Within the listing below, please copy exactly the lines between the line holding "Functionals compared on" and the line holding "Slab: 47 atoms, 11.4", inclusive.

◆ DATA RECORDS:
== == ==

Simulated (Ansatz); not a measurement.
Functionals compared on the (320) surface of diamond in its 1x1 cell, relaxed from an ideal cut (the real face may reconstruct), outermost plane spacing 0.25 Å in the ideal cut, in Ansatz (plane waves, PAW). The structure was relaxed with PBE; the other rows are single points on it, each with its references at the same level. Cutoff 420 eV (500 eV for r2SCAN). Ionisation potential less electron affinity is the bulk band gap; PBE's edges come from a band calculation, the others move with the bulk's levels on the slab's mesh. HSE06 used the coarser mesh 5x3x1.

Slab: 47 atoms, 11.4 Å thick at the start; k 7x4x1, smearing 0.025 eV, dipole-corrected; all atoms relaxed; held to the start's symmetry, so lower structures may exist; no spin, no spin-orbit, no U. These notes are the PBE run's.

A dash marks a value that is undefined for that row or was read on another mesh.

== == ==

◆ TASK RESPONSE:
Functionals compared on the (320) surface of diamond in its 1x1 cell, relaxed from an ideal cut (the real face may reconstruct), outermost plane spacing 0.25 Å in the ideal cut, in Ansatz (plane waves, PAW). The structure was relaxed with PBE; the other rows are single points on it, each with its references at the same level. Cutoff 420 eV (500 eV for r2SCAN). Ionisation potential less electron affinity is the bulk band gap; PBE's edges come from a band calculation, the others move with the bulk's levels on the slab's mesh. HSE06 used the coarser mesh 5x3x1.

Slab: 47 atoms, 11.4 Å thick at the start; k 7x4x1, smearing 0.025 eV, dipole-corrected; all atoms relaxed; held to the start's symmetry, so lower structures may exist; no spin, no spin-orbit, no U. These notes are the PBE run's.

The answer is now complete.